Work instruction » Going down the data below, set down exactly the line with "(Cell as relaxed with PBE.)" and each line after it through the line with "PBE's volume per"; no other lines.

──────── Data section

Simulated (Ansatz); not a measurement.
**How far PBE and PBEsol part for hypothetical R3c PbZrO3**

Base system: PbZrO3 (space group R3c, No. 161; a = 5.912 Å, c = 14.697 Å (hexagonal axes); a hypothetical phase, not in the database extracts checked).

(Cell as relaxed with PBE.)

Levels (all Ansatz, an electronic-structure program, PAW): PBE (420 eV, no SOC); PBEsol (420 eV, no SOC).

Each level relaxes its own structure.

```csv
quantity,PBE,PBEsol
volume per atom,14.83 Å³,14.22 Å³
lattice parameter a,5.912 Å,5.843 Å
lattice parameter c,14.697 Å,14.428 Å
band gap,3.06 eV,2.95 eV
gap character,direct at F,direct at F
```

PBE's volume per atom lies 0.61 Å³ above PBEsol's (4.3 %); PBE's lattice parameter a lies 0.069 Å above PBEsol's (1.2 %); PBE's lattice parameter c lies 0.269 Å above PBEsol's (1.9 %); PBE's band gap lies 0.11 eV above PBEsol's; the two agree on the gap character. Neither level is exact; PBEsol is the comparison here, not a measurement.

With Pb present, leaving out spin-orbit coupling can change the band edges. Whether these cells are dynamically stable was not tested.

────────────────

Written answer »
(Cell as relaxed with PBE.)

Levels (all Ansatz, an electronic-structure program, PAW): PBE (420 eV, no SOC); PBEsol (420 eV, no SOC).

Each level relaxes its own structure.

```csv
quantity,PBE,PBEsol
volume per atom,14.83 Å³,14.22 Å³
lattice parameter a,5.912 Å,5.843 Å
lattice parameter c,14.697 Å,14.428 Å
band gap,3.06 eV,2.95 eV
gap character,direct at F,direct at F
```

PBE's volume per atom lies 0.61 Å³ above PBEsol's (4.3 %); PBE's lattice parameter a lies 0.069 Å above PBEsol's (1.2 %); PBE's lattice parameter c lies 0.269 Å above PBEsol's (1.9 %); PBE's band gap lies 0.11 eV above PBEsol's; the two agree on the gap character. Neither level is exact; PBEsol is the comparison here, not a measurement.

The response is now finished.